Record excerpts
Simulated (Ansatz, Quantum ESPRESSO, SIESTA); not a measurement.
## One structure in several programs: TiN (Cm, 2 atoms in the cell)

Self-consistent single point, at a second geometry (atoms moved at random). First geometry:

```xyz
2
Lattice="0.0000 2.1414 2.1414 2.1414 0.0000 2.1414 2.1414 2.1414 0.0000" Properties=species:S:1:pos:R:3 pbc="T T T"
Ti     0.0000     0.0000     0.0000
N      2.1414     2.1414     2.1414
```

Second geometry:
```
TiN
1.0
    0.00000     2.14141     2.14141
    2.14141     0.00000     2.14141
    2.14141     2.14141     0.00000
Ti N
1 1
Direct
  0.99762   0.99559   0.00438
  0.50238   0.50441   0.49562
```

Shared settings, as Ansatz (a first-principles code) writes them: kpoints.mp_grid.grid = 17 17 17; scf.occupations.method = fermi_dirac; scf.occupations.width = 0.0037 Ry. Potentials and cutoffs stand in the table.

Work item
Print out the whole listing, with every line exactly as it appears.

Reply
Simulated (Ansatz, Quantum ESPRESSO, SIESTA); not a measurement.
## One structure in several programs: TiN (Cm, 2 atoms in the cell)

Self-consistent single point, at a second geometry (atoms moved at random). First geometry:

```xyz
2
Lattice="0.0000 2.1414 2.1414 2.1414 0.0000 2.1414 2.1414 2.1414 0.0000" Properties=species:S:1:pos:R:3 pbc="T T T"
Ti     0.0000     0.0000     0.0000
N      2.1414     2.1414     2.1414
```

Second geometry:
```
TiN
1.0
    0.00000     2.14141     2.14141
    2.14141     0.00000     2.14141
    2.14141     2.14141     0.00000
Ti N
1 1
Direct
  0.99762   0.99559   0.00438
  0.50238   0.50441   0.49562
```

Shared settings, as Ansatz (a first-principles code) writes them: kpoints.mp_grid.grid = 17 17 17; scf.occupations.method = fermi_dirac; scf.occupations.width = 0.0037 Ry. Potentials and cutoffs stand in the table.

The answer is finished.